+++++
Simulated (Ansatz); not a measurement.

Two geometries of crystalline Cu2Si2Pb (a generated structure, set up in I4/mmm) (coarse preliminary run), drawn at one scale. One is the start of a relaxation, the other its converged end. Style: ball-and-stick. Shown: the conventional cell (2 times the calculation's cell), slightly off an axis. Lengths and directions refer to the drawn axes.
+++++

### Work task
Type out the material above once more, exactly.

### Expected answer
Simulated (Ansatz); not a measurement.

Two geometries of crystalline Cu2Si2Pb (a generated structure, set up in I4/mmm) (coarse preliminary run), drawn at one scale. One is the start of a relaxation, the other its converged end. Style: ball-and-stick. Shown: the conventional cell (2 times the calculation's cell), slightly off an axis. Lengths and directions refer to the drawn axes.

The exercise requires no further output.